**Work instruction**
Copy every line of the material below exactly.

**Information supplied**
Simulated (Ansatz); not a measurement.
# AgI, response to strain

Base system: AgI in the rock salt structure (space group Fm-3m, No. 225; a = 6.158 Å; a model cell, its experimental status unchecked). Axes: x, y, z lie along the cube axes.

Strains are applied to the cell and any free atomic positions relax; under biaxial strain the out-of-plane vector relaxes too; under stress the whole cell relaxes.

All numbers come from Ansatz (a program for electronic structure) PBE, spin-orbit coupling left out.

**Task output**
Simulated (Ansatz); not a measurement.
# AgI, response to strain

Base system: AgI in the rock salt structure (space group Fm-3m, No. 225; a = 6.158 Å; a model cell, its experimental status unchecked). Axes: x, y, z lie along the cube axes.

Strains are applied to the cell and any free atomic positions relax; under biaxial strain the out-of-plane vector relaxes too; under stress the whole cell relaxes.

All numbers come from Ansatz (a program for electronic structure) PBE, spin-orbit coupling left out.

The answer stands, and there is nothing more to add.